> _Entries shown_
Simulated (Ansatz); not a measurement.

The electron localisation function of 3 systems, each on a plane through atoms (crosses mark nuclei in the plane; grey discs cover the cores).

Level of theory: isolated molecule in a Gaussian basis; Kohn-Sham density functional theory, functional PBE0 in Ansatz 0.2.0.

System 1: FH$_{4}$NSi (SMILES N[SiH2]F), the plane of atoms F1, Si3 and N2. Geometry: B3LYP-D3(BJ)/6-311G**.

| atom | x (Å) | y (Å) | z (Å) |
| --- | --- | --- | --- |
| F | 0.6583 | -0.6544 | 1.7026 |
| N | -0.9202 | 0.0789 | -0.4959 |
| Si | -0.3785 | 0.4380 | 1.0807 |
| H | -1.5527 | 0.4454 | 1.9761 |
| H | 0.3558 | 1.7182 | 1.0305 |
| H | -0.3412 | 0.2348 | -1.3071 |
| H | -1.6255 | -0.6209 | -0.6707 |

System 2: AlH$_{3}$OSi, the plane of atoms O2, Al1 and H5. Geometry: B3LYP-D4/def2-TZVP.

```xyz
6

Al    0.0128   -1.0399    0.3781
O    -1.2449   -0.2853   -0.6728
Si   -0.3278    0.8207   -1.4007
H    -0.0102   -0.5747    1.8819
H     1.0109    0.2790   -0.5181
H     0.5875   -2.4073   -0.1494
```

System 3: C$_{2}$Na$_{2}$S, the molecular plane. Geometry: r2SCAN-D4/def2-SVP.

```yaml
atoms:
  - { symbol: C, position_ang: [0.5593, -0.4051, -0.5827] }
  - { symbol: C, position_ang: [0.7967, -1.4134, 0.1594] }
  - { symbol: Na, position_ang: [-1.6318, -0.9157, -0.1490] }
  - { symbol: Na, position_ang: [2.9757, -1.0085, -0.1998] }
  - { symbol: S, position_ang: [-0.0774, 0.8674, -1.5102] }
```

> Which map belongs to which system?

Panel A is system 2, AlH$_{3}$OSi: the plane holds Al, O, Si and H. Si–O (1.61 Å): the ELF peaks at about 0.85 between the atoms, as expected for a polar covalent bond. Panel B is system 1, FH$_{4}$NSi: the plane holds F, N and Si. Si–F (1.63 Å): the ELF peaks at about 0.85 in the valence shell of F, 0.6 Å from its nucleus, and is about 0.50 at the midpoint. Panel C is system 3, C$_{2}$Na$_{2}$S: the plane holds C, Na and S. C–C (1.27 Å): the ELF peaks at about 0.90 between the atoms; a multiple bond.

> _Assigned task_
Starting at the line that has "plane. Geometry: r2SCAN-D4/def2-SVP." and ending at the line that has "to which system?", please write out the lines above exactly, leaving out all others.

> _Exercise output_
System 3: C$_{2}$Na$_{2}$S, the molecular plane. Geometry: r2SCAN-D4/def2-SVP.

```yaml
atoms:
  - { symbol: C, position_ang: [0.5593, -0.4051, -0.5827] }
  - { symbol: C, position_ang: [0.7967, -1.4134, 0.1594] }
  - { symbol: Na, position_ang: [-1.6318, -0.9157, -0.1490] }
  - { symbol: Na, position_ang: [2.9757, -1.0085, -0.1998] }
  - { symbol: S, position_ang: [-0.0774, 0.8674, -1.5102] }
```

> Which map belongs to which system?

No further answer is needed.